**EXTRACTED ENTRIES**

Segment Open

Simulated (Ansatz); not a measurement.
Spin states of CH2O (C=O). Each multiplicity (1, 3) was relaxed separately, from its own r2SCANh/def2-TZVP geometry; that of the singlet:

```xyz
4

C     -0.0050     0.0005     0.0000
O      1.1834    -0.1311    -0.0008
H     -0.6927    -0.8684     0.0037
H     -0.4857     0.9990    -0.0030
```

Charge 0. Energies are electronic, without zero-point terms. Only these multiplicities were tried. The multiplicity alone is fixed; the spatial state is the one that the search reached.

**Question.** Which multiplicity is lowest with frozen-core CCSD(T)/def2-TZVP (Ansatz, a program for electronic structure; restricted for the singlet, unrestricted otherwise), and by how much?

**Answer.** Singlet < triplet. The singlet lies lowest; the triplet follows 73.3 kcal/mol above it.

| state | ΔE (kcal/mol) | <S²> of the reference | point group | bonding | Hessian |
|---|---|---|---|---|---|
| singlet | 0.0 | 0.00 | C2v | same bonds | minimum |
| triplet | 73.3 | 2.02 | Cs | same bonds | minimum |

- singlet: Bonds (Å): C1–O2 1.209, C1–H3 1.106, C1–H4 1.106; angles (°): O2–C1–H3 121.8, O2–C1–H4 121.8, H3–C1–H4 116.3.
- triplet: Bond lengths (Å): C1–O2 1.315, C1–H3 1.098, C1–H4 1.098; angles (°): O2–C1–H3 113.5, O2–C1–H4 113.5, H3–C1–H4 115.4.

Segment Closed

**WORK TASK**
Please reproduce all of the material exactly.

**EXPECTED ANSWER**
Simulated (Ansatz); not a measurement.
Spin states of CH2O (C=O). Each multiplicity (1, 3) was relaxed separately, from its own r2SCANh/def2-TZVP geometry; that of the singlet:

```xyz
4

C     -0.0050     0.0005     0.0000
O      1.1834    -0.1311    -0.0008
H     -0.6927    -0.8684     0.0037
H     -0.4857     0.9990    -0.0030
```

Charge 0. Energies are electronic, without zero-point terms. Only these multiplicities were tried. The multiplicity alone is fixed; the spatial state is the one that the search reached.

**Question.** Which multiplicity is lowest with frozen-core CCSD(T)/def2-TZVP (Ansatz, a program for electronic structure; restricted for the singlet, unrestricted otherwise), and by how much?

**Answer.** Singlet < triplet. The singlet lies lowest; the triplet follows 73.3 kcal/mol above it.

| state | ΔE (kcal/mol) | <S²> of the reference | point group | bonding | Hessian |
|---|---|---|---|---|---|
| singlet | 0.0 | 0.00 | C2v | same bonds | minimum |
| triplet | 73.3 | 2.02 | Cs | same bonds | minimum |

- singlet: Bonds (Å): C1–O2 1.209, C1–H3 1.106, C1–H4 1.106; angles (°): O2–C1–H3 121.8, O2–C1–H4 121.8, H3–C1–H4 116.3.
- triplet: Bond lengths (Å): C1–O2 1.315, C1–H3 1.098, C1–H4 1.098; angles (°): O2–C1–H3 113.5, O2–C1–H4 113.5, H3–C1–H4 115.4.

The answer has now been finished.